======== DATASET RECORDS

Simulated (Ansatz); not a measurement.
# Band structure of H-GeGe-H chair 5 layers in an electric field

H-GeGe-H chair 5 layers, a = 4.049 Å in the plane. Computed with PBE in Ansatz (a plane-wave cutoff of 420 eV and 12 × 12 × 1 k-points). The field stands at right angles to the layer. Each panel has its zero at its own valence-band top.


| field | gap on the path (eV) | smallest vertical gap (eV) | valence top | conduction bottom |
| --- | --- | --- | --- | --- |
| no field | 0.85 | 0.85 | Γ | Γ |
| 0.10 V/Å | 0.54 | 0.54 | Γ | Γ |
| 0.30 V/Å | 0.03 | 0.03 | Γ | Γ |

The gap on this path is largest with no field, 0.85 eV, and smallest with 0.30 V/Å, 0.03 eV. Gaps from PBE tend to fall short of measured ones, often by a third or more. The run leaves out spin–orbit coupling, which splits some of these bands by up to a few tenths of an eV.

================

ACTIVITY: Using the entries above, return exactly the lines from the line with "0.85 | Γ | Γ |" to the line with "0.03 | Γ | Γ |", counting both of those lines.

TASK OUTPUT:
| no field | 0.85 | 0.85 | Γ | Γ |
| 0.10 V/Å | 0.54 | 0.54 | Γ | Γ |
| 0.30 V/Å | 0.03 | 0.03 | Γ | Γ |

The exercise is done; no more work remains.